WORK ORDER ::
Lines from the top of the entries down to the line with "Result: A. SnS" must be set down exactly as they stand, with both ends retained.

------------------------------------

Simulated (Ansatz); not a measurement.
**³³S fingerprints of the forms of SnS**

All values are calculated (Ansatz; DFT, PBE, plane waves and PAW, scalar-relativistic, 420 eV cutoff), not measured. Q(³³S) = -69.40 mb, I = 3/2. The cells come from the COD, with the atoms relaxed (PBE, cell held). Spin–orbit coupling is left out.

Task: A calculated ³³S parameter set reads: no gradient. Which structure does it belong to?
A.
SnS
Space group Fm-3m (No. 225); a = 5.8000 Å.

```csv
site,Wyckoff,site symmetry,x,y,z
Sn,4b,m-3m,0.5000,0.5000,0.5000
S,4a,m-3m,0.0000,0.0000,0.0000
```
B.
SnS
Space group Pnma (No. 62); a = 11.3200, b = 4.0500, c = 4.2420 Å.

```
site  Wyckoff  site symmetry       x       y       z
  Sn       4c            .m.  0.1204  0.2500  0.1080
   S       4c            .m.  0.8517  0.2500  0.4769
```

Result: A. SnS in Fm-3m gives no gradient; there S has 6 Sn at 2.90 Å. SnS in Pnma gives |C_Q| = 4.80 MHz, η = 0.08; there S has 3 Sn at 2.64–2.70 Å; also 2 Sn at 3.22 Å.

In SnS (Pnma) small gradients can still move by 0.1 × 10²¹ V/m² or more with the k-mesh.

------------------------------------

EXERCISE ANSWER ::
Simulated (Ansatz); not a measurement.
**³³S fingerprints of the forms of SnS**

All values are calculated (Ansatz; DFT, PBE, plane waves and PAW, scalar-relativistic, 420 eV cutoff), not measured. Q(³³S) = -69.40 mb, I = 3/2. The cells come from the COD, with the atoms relaxed (PBE, cell held). Spin–orbit coupling is left out.

Task: A calculated ³³S parameter set reads: no gradient. Which structure does it belong to?
A.
SnS
Space group Fm-3m (No. 225); a = 5.8000 Å.

```csv
site,Wyckoff,site symmetry,x,y,z
Sn,4b,m-3m,0.5000,0.5000,0.5000
S,4a,m-3m,0.0000,0.0000,0.0000
```
B.
SnS
Space group Pnma (No. 62); a = 11.3200, b = 4.0500, c = 4.2420 Å.

```
site  Wyckoff  site symmetry       x       y       z
  Sn       4c            .m.  0.1204  0.2500  0.1080
   S       4c            .m.  0.8517  0.2500  0.4769
```

Result: A. SnS in Fm-3m gives no gradient; there S has 6 Sn at 2.90 Å. SnS in Pnma gives |C_Q| = 4.80 MHz, η = 0.08; there S has 3 Sn at 2.64–2.70 Å; also 2 Sn at 3.22 Å.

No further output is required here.